* TASK ITEM
Write out exactly the lines of the material below, beginning at the top and ending at the line that contains "How much energy".

● ● ● ● ●
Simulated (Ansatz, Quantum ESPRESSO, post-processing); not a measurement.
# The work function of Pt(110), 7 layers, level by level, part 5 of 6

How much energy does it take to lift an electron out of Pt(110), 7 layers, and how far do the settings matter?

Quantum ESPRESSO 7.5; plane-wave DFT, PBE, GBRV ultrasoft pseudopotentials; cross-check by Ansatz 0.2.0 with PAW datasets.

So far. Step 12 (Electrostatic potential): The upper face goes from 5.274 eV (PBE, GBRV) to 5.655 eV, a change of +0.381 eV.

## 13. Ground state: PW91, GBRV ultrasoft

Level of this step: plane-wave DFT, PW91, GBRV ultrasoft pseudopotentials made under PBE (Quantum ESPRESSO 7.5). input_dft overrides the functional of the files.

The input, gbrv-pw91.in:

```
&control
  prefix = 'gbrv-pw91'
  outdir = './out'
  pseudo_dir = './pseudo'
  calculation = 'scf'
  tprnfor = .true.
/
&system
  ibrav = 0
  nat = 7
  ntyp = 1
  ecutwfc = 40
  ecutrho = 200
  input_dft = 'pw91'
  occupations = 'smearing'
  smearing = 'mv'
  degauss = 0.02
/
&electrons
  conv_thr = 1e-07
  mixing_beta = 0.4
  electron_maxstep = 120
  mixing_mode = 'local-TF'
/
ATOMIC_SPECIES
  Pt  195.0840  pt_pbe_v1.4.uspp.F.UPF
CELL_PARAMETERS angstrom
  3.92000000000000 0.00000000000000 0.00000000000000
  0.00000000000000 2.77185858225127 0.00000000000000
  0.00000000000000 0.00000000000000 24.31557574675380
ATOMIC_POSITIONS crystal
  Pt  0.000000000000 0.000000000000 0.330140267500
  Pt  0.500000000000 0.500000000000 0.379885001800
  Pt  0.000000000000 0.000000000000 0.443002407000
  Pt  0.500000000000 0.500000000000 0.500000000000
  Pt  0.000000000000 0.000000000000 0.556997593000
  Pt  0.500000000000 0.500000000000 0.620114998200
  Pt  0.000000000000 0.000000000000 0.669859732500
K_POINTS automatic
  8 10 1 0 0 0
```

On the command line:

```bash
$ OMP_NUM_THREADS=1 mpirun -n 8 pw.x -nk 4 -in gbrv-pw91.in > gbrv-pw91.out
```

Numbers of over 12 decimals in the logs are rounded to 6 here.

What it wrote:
● ● ● ● ●

* ANSWER BOX
Simulated (Ansatz, Quantum ESPRESSO, post-processing); not a measurement.
# The work function of Pt(110), 7 layers, level by level, part 5 of 6

How much energy does it take to lift an electron out of Pt(110), 7 layers, and how far do the settings matter?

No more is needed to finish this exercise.